EXERCISE: Give back an exact copy of the lines from the start of the material through the line bearing "Theory: Ansatz 0.2.0, DFT". Include both ends and nothing else.

MATERIAL SHOWN:
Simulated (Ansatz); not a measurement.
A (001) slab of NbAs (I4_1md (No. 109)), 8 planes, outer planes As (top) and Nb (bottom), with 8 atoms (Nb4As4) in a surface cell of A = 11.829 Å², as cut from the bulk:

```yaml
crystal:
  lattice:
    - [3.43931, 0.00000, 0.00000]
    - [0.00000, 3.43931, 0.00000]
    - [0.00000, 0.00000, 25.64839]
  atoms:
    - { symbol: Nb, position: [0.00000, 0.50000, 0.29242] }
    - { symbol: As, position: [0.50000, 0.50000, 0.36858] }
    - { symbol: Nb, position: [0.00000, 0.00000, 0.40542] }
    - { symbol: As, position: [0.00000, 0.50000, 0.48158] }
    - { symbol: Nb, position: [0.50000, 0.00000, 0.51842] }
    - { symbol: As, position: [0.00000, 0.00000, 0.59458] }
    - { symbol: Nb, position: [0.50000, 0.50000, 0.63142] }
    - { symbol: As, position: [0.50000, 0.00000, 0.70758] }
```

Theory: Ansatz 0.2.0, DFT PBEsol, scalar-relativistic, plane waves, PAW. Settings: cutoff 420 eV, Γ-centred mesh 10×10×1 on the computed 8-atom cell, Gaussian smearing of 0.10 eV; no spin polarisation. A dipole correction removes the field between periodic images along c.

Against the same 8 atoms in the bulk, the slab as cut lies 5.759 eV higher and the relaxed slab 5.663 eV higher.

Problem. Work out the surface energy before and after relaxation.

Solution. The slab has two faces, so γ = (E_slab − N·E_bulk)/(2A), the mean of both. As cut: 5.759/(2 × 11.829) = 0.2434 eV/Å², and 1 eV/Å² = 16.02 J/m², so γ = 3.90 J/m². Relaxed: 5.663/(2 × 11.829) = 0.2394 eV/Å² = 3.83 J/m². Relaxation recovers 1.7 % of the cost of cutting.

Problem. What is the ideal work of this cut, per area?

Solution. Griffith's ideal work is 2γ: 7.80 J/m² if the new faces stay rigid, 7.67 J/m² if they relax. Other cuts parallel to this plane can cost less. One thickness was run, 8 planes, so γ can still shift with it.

SOLUTION:
Simulated (Ansatz); not a measurement.
A (001) slab of NbAs (I4_1md (No. 109)), 8 planes, outer planes As (top) and Nb (bottom), with 8 atoms (Nb4As4) in a surface cell of A = 11.829 Å², as cut from the bulk:

```yaml
crystal:
  lattice:
    - [3.43931, 0.00000, 0.00000]
    - [0.00000, 3.43931, 0.00000]
    - [0.00000, 0.00000, 25.64839]
  atoms:
    - { symbol: Nb, position: [0.00000, 0.50000, 0.29242] }
    - { symbol: As, position: [0.50000, 0.50000, 0.36858] }
    - { symbol: Nb, position: [0.00000, 0.00000, 0.40542] }
    - { symbol: As, position: [0.00000, 0.50000, 0.48158] }
    - { symbol: Nb, position: [0.50000, 0.00000, 0.51842] }
    - { symbol: As, position: [0.00000, 0.00000, 0.59458] }
    - { symbol: Nb, position: [0.50000, 0.50000, 0.63142] }
    - { symbol: As, position: [0.50000, 0.00000, 0.70758] }
```

Theory: Ansatz 0.2.0, DFT PBEsol, scalar-relativistic, plane waves, PAW. Settings: cutoff 420 eV, Γ-centred mesh 10×10×1 on the computed 8-atom cell, Gaussian smearing of 0.10 eV; no spin polarisation. A dipole correction removes the field between periodic images along c.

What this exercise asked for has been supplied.